Beginning with the opening line, restate the following material exactly, up through the line that contains "Single point, PBEsol+U**".

▶ **Data for review**:
================================
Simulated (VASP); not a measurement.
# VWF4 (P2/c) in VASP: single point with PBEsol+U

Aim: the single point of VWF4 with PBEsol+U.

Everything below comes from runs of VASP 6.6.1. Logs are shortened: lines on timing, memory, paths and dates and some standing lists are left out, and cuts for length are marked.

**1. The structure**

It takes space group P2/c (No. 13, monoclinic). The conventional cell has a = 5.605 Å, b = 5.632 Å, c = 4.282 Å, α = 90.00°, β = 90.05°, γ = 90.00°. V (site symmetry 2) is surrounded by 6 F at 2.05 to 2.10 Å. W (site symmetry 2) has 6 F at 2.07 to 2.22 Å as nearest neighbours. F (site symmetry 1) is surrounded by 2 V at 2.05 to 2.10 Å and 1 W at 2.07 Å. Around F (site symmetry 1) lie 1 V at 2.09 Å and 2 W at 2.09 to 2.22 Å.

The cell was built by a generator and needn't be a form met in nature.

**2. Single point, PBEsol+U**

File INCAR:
================================

▶ **Answer space**:
Simulated (VASP); not a measurement.
# VWF4 (P2/c) in VASP: single point with PBEsol+U

Aim: the single point of VWF4 with PBEsol+U.

Everything below comes from runs of VASP 6.6.1. Logs are shortened: lines on timing, memory, paths and dates and some standing lists are left out, and cuts for length are marked.

**1. The structure**

It takes space group P2/c (No. 13, monoclinic). The conventional cell has a = 5.605 Å, b = 5.632 Å, c = 4.282 Å, α = 90.00°, β = 90.05°, γ = 90.00°. V (site symmetry 2) is surrounded by 6 F at 2.05 to 2.10 Å. W (site symmetry 2) has 6 F at 2.07 to 2.22 Å as nearest neighbours. F (site symmetry 1) is surrounded by 2 V at 2.05 to 2.10 Å and 1 W at 2.07 Å. Around F (site symmetry 1) lie 1 V at 2.09 Å and 2 W at 2.09 to 2.22 Å.

The cell was built by a generator and needn't be a form met in nature.

**2. Single point, PBEsol+U**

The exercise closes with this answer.